From the first line of the entries below to the line with "- wB97X-V/def2-TZVPD: the", give each line again exactly.

═════ INFORMATION

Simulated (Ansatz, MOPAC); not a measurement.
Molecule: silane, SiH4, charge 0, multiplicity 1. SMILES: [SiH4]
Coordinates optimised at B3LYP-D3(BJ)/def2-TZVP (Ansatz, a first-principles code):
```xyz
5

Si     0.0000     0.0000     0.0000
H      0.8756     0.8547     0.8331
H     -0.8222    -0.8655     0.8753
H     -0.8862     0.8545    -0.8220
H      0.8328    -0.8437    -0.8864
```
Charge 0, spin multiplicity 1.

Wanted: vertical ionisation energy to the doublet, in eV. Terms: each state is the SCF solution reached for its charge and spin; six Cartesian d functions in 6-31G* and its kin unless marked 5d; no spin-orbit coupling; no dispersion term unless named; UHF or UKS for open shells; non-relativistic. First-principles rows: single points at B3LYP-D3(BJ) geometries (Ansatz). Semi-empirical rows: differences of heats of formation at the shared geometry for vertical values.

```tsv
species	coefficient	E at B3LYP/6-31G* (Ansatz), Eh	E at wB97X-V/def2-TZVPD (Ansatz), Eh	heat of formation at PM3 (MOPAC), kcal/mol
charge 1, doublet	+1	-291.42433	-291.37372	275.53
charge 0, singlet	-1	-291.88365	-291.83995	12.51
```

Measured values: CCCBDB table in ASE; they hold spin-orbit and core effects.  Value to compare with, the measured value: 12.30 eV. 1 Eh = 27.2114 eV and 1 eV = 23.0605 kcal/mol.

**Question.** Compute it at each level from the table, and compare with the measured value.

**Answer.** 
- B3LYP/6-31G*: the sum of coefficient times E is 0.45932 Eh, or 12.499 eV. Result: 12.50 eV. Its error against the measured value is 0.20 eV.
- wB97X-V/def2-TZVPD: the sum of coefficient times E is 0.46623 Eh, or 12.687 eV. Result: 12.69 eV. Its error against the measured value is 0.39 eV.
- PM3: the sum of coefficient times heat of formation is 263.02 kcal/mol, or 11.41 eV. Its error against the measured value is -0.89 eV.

══════════

### WRITTEN ANSWER
Simulated (Ansatz, MOPAC); not a measurement.
Molecule: silane, SiH4, charge 0, multiplicity 1. SMILES: [SiH4]
Coordinates optimised at B3LYP-D3(BJ)/def2-TZVP (Ansatz, a first-principles code):
```xyz
5

Si     0.0000     0.0000     0.0000
H      0.8756     0.8547     0.8331
H     -0.8222    -0.8655     0.8753
H     -0.8862     0.8545    -0.8220
H      0.8328    -0.8437    -0.8864
```
Charge 0, spin multiplicity 1.

Wanted: vertical ionisation energy to the doublet, in eV. Terms: each state is the SCF solution reached for its charge and spin; six Cartesian d functions in 6-31G* and its kin unless marked 5d; no spin-orbit coupling; no dispersion term unless named; UHF or UKS for open shells; non-relativistic. First-principles rows: single points at B3LYP-D3(BJ) geometries (Ansatz). Semi-empirical rows: differences of heats of formation at the shared geometry for vertical values.

```tsv
species	coefficient	E at B3LYP/6-31G* (Ansatz), Eh	E at wB97X-V/def2-TZVPD (Ansatz), Eh	heat of formation at PM3 (MOPAC), kcal/mol
charge 1, doublet	+1	-291.42433	-291.37372	275.53
charge 0, singlet	-1	-291.88365	-291.83995	12.51
```

Measured values: CCCBDB table in ASE; they hold spin-orbit and core effects.  Value to compare with, the measured value: 12.30 eV. 1 Eh = 27.2114 eV and 1 eV = 23.0605 kcal/mol.

**Question.** Compute it at each level from the table, and compare with the measured value.

**Answer.** 
- B3LYP/6-31G*: the sum of coefficient times E is 0.45932 Eh, or 12.499 eV. Result: 12.50 eV. Its error against the measured value is 0.20 eV.
- wB97X-V/def2-TZVPD: the sum of coefficient times E is 0.46623 Eh, or 12.687 eV. Result: 12.69 eV. Its error against the measured value is 0.39 eV.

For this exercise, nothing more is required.